Task item - Give back the full data character for character.

┌──
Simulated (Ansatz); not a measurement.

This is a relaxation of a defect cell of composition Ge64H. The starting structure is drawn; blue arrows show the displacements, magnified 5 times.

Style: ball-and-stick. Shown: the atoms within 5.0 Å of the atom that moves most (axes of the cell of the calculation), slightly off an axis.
└──

Worked solution -
Simulated (Ansatz); not a measurement.

This is a relaxation of a defect cell of composition Ge64H. The starting structure is drawn; blue arrows show the displacements, magnified 5 times.

Style: ball-and-stick. Shown: the atoms within 5.0 Å of the atom that moves most (axes of the cell of the calculation), slightly off an axis.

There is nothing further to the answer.